> **Given information**:
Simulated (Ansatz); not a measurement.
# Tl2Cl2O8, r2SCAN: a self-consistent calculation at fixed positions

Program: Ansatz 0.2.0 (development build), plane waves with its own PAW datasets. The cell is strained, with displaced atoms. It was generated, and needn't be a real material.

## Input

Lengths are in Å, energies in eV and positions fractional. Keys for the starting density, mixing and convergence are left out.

> **Work instruction**: Transcribe every line of the records, keeping each one exact.

> **Your solution**:
Simulated (Ansatz); not a measurement.
# Tl2Cl2O8, r2SCAN: a self-consistent calculation at fixed positions

Program: Ansatz 0.2.0 (development build), plane waves with its own PAW datasets. The cell is strained, with displaced atoms. It was generated, and needn't be a real material.

## Input

Lengths are in Å, energies in eV and positions fractional. Keys for the starting density, mixing and convergence are left out.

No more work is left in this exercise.